Copy every line of the material below exactly.

*-*-*

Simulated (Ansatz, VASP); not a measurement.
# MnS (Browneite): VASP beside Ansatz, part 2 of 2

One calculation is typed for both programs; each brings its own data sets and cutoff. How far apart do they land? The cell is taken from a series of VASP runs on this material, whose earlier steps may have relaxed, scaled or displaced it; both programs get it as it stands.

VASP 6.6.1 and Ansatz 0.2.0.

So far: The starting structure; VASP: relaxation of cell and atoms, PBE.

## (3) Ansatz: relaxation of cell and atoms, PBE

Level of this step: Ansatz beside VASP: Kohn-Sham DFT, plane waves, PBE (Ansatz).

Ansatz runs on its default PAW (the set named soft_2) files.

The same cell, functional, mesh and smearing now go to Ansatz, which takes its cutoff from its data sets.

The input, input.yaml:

*-*-*

**Reply**
Simulated (Ansatz, VASP); not a measurement.
# MnS (Browneite): VASP beside Ansatz, part 2 of 2

One calculation is typed for both programs; each brings its own data sets and cutoff. How far apart do they land? The cell is taken from a series of VASP runs on this material, whose earlier steps may have relaxed, scaled or displaced it; both programs get it as it stands.

VASP 6.6.1 and Ansatz 0.2.0.

So far: The starting structure; VASP: relaxation of cell and atoms, PBE.

## (3) Ansatz: relaxation of cell and atoms, PBE

Level of this step: Ansatz beside VASP: Kohn-Sham DFT, plane waves, PBE (Ansatz).

Ansatz runs on its default PAW (the set named soft_2) files.

The same cell, functional, mesh and smearing now go to Ansatz, which takes its cutoff from its data sets.

The input, input.yaml:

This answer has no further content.